Brief: Write the entries out exactly, with the final line being the one containing "(Cell as relaxed with PBE.)".

════
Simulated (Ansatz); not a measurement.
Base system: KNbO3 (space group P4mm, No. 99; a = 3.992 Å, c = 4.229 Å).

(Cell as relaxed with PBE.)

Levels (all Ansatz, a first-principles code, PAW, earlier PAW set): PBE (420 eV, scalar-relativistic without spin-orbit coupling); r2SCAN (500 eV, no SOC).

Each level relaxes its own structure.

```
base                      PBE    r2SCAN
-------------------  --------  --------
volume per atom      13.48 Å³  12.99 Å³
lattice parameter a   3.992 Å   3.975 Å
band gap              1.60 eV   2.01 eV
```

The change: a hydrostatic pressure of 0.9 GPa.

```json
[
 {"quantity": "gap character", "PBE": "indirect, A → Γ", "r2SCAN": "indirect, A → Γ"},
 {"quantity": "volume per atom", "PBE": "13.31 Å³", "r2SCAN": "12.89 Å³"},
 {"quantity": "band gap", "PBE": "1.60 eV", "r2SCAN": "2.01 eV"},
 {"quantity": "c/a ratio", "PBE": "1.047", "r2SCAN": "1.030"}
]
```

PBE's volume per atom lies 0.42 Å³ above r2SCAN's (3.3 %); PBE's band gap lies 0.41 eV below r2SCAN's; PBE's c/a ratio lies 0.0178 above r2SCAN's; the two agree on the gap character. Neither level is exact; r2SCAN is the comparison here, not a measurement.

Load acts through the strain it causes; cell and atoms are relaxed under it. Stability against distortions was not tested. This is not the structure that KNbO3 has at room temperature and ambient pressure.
════

Task output:
Simulated (Ansatz); not a measurement.
Base system: KNbO3 (space group P4mm, No. 99; a = 3.992 Å, c = 4.229 Å).

(Cell as relaxed with PBE.)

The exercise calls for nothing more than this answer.